====
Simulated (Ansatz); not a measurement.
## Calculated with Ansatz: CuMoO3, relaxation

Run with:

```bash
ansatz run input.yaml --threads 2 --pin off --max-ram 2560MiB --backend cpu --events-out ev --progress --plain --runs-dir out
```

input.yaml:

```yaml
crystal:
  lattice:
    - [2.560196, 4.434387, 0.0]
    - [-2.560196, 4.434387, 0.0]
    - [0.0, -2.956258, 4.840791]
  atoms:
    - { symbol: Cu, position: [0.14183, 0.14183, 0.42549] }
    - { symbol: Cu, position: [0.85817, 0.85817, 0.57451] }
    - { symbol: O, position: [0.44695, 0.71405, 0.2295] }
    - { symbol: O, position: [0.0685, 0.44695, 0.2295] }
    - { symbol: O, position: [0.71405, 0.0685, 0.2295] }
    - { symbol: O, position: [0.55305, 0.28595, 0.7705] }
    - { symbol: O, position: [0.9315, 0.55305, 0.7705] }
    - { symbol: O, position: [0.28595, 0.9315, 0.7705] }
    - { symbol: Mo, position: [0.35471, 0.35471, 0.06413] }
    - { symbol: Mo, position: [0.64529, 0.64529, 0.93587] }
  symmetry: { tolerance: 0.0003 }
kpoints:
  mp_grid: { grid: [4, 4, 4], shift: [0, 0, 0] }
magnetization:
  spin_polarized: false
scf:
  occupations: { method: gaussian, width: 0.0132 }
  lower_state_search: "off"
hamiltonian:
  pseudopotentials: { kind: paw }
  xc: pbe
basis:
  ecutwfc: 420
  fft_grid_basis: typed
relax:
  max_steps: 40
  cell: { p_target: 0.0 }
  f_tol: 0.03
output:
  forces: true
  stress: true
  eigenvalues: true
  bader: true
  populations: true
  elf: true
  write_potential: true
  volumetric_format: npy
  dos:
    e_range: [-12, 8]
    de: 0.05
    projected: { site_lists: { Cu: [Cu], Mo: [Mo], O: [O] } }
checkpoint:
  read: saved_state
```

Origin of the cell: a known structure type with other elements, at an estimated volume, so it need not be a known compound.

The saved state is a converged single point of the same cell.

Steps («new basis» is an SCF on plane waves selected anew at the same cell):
====

* _WORK REQUEST_
The first line of the records and every line down to the line with "The saved state" must be quoted exactly; leave out all else.

* _TASK OUTPUT_
Simulated (Ansatz); not a measurement.
## Calculated with Ansatz: CuMoO3, relaxation

Run with:

```bash
ansatz run input.yaml --threads 2 --pin off --max-ram 2560MiB --backend cpu --events-out ev --progress --plain --runs-dir out
```

input.yaml:

```yaml
crystal:
  lattice:
    - [2.560196, 4.434387, 0.0]
    - [-2.560196, 4.434387, 0.0]
    - [0.0, -2.956258, 4.840791]
  atoms:
    - { symbol: Cu, position: [0.14183, 0.14183, 0.42549] }
    - { symbol: Cu, position: [0.85817, 0.85817, 0.57451] }
    - { symbol: O, position: [0.44695, 0.71405, 0.2295] }
    - { symbol: O, position: [0.0685, 0.44695, 0.2295] }
    - { symbol: O, position: [0.71405, 0.0685, 0.2295] }
    - { symbol: O, position: [0.55305, 0.28595, 0.7705] }
    - { symbol: O, position: [0.9315, 0.55305, 0.7705] }
    - { symbol: O, position: [0.28595, 0.9315, 0.7705] }
    - { symbol: Mo, position: [0.35471, 0.35471, 0.06413] }
    - { symbol: Mo, position: [0.64529, 0.64529, 0.93587] }
  symmetry: { tolerance: 0.0003 }
kpoints:
  mp_grid: { grid: [4, 4, 4], shift: [0, 0, 0] }
magnetization:
  spin_polarized: false
scf:
  occupations: { method: gaussian, width: 0.0132 }
  lower_state_search: "off"
hamiltonian:
  pseudopotentials: { kind: paw }
  xc: pbe
basis:
  ecutwfc: 420
  fft_grid_basis: typed
relax:
  max_steps: 40
  cell: { p_target: 0.0 }
  f_tol: 0.03
output:
  forces: true
  stress: true
  eigenvalues: true
  bader: true
  populations: true
  elf: true
  write_potential: true
  volumetric_format: npy
  dos:
    e_range: [-12, 8]
    de: 0.05
    projected: { site_lists: { Cu: [Cu], Mo: [Mo], O: [O] } }
checkpoint:
  read: saved_state
```

Origin of the cell: a known structure type with other elements, at an estimated volume, so it need not be a known compound.

The saved state is a converged single point of the same cell.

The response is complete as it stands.